» **Requirement**
Every entry below, first to last, should be restated word for word.

▼

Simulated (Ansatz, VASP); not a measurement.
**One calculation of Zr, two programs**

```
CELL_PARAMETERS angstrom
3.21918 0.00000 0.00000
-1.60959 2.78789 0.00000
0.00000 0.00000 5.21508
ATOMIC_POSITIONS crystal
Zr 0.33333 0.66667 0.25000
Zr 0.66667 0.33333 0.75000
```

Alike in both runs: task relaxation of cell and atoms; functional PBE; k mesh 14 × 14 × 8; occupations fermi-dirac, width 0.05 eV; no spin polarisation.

▲

» **Response area**
Simulated (Ansatz, VASP); not a measurement.
**One calculation of Zr, two programs**

```
CELL_PARAMETERS angstrom
3.21918 0.00000 0.00000
-1.60959 2.78789 0.00000
0.00000 0.00000 5.21508
ATOMIC_POSITIONS crystal
Zr 0.33333 0.66667 0.25000
Zr 0.66667 0.33333 0.75000
```

Alike in both runs: task relaxation of cell and atoms; functional PBE; k mesh 14 × 14 × 8; occupations fermi-dirac, width 0.05 eV; no spin polarisation.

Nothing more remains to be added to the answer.